## [WORK TASK]
For each line of the material, write out an exact copy.

## [GIVEN INFORMATION]
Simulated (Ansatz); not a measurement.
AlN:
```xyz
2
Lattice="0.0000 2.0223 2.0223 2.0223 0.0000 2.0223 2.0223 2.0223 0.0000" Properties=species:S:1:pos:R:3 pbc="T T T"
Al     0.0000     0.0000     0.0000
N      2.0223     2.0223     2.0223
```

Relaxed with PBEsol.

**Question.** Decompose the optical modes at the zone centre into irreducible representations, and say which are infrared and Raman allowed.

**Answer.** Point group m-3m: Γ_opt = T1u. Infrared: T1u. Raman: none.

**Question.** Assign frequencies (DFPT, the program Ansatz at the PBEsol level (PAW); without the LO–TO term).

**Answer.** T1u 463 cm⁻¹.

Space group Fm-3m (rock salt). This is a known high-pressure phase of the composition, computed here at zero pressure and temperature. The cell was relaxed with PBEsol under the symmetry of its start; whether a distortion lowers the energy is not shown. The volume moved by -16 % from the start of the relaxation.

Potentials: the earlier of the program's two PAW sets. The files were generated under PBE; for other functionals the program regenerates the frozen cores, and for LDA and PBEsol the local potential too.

## [TASK RESULT]
Simulated (Ansatz); not a measurement.
AlN:
```xyz
2
Lattice="0.0000 2.0223 2.0223 2.0223 0.0000 2.0223 2.0223 2.0223 0.0000" Properties=species:S:1:pos:R:3 pbc="T T T"
Al     0.0000     0.0000     0.0000
N      2.0223     2.0223     2.0223
```

Relaxed with PBEsol.

**Question.** Decompose the optical modes at the zone centre into irreducible representations, and say which are infrared and Raman allowed.

**Answer.** Point group m-3m: Γ_opt = T1u. Infrared: T1u. Raman: none.

**Question.** Assign frequencies (DFPT, the program Ansatz at the PBEsol level (PAW); without the LO–TO term).

**Answer.** T1u 463 cm⁻¹.

Space group Fm-3m (rock salt). This is a known high-pressure phase of the composition, computed here at zero pressure and temperature. The cell was relaxed with PBEsol under the symmetry of its start; whether a distortion lowers the energy is not shown. The volume moved by -16 % from the start of the relaxation.

Potentials: the earlier of the program's two PAW sets. The files were generated under PBE; for other functionals the program regenerates the frozen cores, and for LDA and PBEsol the local potential too.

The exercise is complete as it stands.